» **Exercise data**:
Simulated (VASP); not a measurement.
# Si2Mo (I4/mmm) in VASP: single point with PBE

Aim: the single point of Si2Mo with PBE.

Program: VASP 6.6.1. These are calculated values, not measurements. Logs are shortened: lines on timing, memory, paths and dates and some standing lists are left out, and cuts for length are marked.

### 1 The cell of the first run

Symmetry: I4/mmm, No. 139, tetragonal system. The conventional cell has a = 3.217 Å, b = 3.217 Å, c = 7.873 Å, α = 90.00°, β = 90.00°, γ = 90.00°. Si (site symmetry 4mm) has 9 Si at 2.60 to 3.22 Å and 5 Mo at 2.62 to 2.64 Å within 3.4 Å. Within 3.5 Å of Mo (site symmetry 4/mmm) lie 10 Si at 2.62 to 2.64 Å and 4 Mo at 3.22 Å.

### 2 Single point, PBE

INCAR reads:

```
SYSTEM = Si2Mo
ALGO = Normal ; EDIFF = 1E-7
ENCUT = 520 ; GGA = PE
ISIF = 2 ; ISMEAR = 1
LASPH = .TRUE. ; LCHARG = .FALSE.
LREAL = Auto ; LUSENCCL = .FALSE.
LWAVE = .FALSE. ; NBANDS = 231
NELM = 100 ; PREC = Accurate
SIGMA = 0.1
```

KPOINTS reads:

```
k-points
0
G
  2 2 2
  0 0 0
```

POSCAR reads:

» **Brief**: With the first line of the material as the start and the line containing "Aim: the single point of Si2Mo with PBE." as the end, repeat that span exactly and add nothing.

» **Your response**:
Simulated (VASP); not a measurement.
# Si2Mo (I4/mmm) in VASP: single point with PBE

Aim: the single point of Si2Mo with PBE.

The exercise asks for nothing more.